#### Recorded data
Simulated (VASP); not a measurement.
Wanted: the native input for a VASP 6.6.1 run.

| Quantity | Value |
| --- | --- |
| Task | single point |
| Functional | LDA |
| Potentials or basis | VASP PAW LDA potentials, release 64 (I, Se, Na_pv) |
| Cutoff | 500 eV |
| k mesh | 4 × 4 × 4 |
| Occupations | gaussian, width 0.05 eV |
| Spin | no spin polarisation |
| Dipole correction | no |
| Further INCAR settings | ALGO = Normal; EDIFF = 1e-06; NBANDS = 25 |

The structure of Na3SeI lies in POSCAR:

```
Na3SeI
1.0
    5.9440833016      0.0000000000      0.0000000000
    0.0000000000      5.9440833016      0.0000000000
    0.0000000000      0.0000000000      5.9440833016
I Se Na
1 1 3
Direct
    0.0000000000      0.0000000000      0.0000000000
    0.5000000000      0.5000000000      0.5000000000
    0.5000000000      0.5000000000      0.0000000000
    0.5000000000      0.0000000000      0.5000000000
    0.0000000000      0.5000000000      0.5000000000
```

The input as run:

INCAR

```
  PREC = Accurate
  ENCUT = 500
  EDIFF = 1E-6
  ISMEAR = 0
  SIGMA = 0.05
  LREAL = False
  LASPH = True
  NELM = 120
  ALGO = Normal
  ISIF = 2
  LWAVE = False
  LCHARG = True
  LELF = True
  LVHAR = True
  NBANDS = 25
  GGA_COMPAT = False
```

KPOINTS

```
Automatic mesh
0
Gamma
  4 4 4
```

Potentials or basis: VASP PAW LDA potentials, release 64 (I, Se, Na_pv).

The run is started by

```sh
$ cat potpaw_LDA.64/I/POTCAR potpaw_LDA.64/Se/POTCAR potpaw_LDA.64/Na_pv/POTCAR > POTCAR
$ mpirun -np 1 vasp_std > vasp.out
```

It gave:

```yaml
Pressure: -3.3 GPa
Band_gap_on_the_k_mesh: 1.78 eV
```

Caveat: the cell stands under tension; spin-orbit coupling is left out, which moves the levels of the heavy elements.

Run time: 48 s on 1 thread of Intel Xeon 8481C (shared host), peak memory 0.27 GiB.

#### Action item
Everything from the first line of the data through the line containing "spin polarisation |" should be echoed exactly. Add nothing.

#### Task result
Simulated (VASP); not a measurement.
Wanted: the native input for a VASP 6.6.1 run.

| Quantity | Value |
| --- | --- |
| Task | single point |
| Functional | LDA |
| Potentials or basis | VASP PAW LDA potentials, release 64 (I, Se, Na_pv) |
| Cutoff | 500 eV |
| k mesh | 4 × 4 × 4 |
| Occupations | gaussian, width 0.05 eV |
| Spin | no spin polarisation |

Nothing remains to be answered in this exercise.